REQUIREMENT: Without changing anything, output the records below.

*** Begin section ***

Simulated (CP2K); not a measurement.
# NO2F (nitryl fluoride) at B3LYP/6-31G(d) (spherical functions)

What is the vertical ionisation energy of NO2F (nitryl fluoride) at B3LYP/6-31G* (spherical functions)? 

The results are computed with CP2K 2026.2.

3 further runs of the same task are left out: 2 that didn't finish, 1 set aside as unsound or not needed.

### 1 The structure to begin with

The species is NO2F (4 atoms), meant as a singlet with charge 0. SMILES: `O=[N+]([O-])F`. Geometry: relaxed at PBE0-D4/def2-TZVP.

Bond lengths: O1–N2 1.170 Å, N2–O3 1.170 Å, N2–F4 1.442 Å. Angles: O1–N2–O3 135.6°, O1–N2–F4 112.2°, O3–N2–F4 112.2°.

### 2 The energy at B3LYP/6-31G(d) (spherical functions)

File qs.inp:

*** End section ***

RESPONSE BOX:
Simulated (CP2K); not a measurement.
# NO2F (nitryl fluoride) at B3LYP/6-31G(d) (spherical functions)

What is the vertical ionisation energy of NO2F (nitryl fluoride) at B3LYP/6-31G* (spherical functions)? 

The results are computed with CP2K 2026.2.

3 further runs of the same task are left out: 2 that didn't finish, 1 set aside as unsound or not needed.

### 1 The structure to begin with

The species is NO2F (4 atoms), meant as a singlet with charge 0. SMILES: `O=[N+]([O-])F`. Geometry: relaxed at PBE0-D4/def2-TZVP.

Bond lengths: O1–N2 1.170 Å, N2–O3 1.170 Å, N2–F4 1.442 Å. Angles: O1–N2–O3 135.6°, O1–N2–F4 112.2°, O3–N2–F4 112.2°.

### 2 The energy at B3LYP/6-31G(d) (spherical functions)

File qs.inp:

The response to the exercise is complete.